[Opening Provided data section]

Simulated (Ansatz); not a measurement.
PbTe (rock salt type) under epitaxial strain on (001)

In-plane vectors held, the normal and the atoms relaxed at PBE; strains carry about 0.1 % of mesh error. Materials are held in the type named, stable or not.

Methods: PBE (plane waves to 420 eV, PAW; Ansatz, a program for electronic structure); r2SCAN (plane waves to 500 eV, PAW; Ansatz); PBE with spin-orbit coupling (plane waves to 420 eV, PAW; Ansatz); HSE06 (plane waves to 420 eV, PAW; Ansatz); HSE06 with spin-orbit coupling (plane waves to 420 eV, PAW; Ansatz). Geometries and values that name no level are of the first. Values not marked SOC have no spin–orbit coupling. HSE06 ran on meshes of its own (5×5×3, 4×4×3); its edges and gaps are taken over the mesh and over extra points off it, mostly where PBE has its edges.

[Closing Provided data section]

- Task item: The entire listing should be repeated with no line missing and no word altered.

- Exercise answer:
Simulated (Ansatz); not a measurement.
PbTe (rock salt type) under epitaxial strain on (001)

In-plane vectors held, the normal and the atoms relaxed at PBE; strains carry about 0.1 % of mesh error. Materials are held in the type named, stable or not.

Methods: PBE (plane waves to 420 eV, PAW; Ansatz, a program for electronic structure); r2SCAN (plane waves to 500 eV, PAW; Ansatz); PBE with spin-orbit coupling (plane waves to 420 eV, PAW; Ansatz); HSE06 (plane waves to 420 eV, PAW; Ansatz); HSE06 with spin-orbit coupling (plane waves to 420 eV, PAW; Ansatz). Geometries and values that name no level are of the first. Values not marked SOC have no spin–orbit coupling. HSE06 ran on meshes of its own (5×5×3, 4×4×3); its edges and gaps are taken over the mesh and over extra points off it, mostly where PBE has its edges.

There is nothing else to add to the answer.